**EXTRACTED RECORDS:**
▬▬▬
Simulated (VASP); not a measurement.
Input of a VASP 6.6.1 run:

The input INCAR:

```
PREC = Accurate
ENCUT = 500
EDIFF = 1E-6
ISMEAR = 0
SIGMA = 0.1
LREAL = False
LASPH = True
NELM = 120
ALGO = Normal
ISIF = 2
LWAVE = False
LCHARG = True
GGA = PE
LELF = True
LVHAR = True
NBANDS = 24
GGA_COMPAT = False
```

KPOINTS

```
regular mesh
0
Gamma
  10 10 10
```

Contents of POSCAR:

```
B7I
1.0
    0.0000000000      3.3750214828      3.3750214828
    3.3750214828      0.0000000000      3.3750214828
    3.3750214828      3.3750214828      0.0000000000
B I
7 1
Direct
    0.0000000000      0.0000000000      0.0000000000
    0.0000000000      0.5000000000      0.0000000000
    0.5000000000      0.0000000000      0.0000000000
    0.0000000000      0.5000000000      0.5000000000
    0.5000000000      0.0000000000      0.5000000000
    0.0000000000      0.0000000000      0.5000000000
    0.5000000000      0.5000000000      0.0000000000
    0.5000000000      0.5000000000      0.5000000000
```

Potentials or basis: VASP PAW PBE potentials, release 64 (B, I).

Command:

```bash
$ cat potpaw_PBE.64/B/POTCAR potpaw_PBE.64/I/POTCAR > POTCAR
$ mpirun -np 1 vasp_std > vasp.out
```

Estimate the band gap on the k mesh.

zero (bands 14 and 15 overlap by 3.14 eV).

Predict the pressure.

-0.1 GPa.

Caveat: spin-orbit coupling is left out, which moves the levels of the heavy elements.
▬▬▬

**EXERCISE:** Your reply must contain each entry, reproduced exactly.

**YOUR SOLUTION:**
Simulated (VASP); not a measurement.
Input of a VASP 6.6.1 run:

The input INCAR:

```
PREC = Accurate
ENCUT = 500
EDIFF = 1E-6
ISMEAR = 0
SIGMA = 0.1
LREAL = False
LASPH = True
NELM = 120
ALGO = Normal
ISIF = 2
LWAVE = False
LCHARG = True
GGA = PE
LELF = True
LVHAR = True
NBANDS = 24
GGA_COMPAT = False
```

KPOINTS

```
regular mesh
0
Gamma
  10 10 10
```

Contents of POSCAR:

```
B7I
1.0
    0.0000000000      3.3750214828      3.3750214828
    3.3750214828      0.0000000000      3.3750214828
    3.3750214828      3.3750214828      0.0000000000
B I
7 1
Direct
    0.0000000000      0.0000000000      0.0000000000
    0.0000000000      0.5000000000      0.0000000000
    0.5000000000      0.0000000000      0.0000000000
    0.0000000000      0.5000000000      0.5000000000
    0.5000000000      0.0000000000      0.5000000000
    0.0000000000      0.0000000000      0.5000000000
    0.5000000000      0.5000000000      0.0000000000
    0.5000000000      0.5000000000      0.5000000000
```

Potentials or basis: VASP PAW PBE potentials, release 64 (B, I).

Command:

```bash
$ cat potpaw_PBE.64/B/POTCAR potpaw_PBE.64/I/POTCAR > POTCAR
$ mpirun -np 1 vasp_std > vasp.out
```

Estimate the band gap on the k mesh.

zero (bands 14 and 15 overlap by 3.14 eV).

Predict the pressure.

-0.1 GPa.

Caveat: spin-orbit coupling is left out, which moves the levels of the heavy elements.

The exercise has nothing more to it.